________
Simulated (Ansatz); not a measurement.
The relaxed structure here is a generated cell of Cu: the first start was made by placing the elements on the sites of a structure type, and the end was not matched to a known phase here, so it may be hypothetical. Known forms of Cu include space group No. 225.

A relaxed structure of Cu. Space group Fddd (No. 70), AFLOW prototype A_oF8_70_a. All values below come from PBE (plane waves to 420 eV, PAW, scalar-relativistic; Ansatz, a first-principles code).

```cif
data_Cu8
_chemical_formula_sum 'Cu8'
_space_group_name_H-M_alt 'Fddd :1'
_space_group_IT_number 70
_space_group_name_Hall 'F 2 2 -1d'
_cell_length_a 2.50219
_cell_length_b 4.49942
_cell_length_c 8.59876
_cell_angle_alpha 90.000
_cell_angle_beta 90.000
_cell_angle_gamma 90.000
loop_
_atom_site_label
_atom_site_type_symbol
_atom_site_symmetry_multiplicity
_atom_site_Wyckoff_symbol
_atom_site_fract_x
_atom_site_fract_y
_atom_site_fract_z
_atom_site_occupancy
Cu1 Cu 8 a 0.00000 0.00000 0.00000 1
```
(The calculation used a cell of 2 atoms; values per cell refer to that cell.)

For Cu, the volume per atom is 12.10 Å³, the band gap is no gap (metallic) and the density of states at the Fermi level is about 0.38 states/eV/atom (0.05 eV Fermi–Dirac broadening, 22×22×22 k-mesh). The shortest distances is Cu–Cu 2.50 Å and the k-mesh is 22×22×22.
________

BRIEF:
Copy out the material in full, exactly as it reads.

TASK OUTPUT:
Simulated (Ansatz); not a measurement.
The relaxed structure here is a generated cell of Cu: the first start was made by placing the elements on the sites of a structure type, and the end was not matched to a known phase here, so it may be hypothetical. Known forms of Cu include space group No. 225.

A relaxed structure of Cu. Space group Fddd (No. 70), AFLOW prototype A_oF8_70_a. All values below come from PBE (plane waves to 420 eV, PAW, scalar-relativistic; Ansatz, a first-principles code).

```cif
data_Cu8
_chemical_formula_sum 'Cu8'
_space_group_name_H-M_alt 'Fddd :1'
_space_group_IT_number 70
_space_group_name_Hall 'F 2 2 -1d'
_cell_length_a 2.50219
_cell_length_b 4.49942
_cell_length_c 8.59876
_cell_angle_alpha 90.000
_cell_angle_beta 90.000
_cell_angle_gamma 90.000
loop_
_atom_site_label
_atom_site_type_symbol
_atom_site_symmetry_multiplicity
_atom_site_Wyckoff_symbol
_atom_site_fract_x
_atom_site_fract_y
_atom_site_fract_z
_atom_site_occupancy
Cu1 Cu 8 a 0.00000 0.00000 0.00000 1
```
(The calculation used a cell of 2 atoms; values per cell refer to that cell.)

For Cu, the volume per atom is 12.10 Å³, the band gap is no gap (metallic) and the density of states at the Fermi level is about 0.38 states/eV/atom (0.05 eV Fermi–Dirac broadening, 22×22×22 k-mesh). The shortest distances is Cu–Cu 2.50 Å and the k-mesh is 22×22×22.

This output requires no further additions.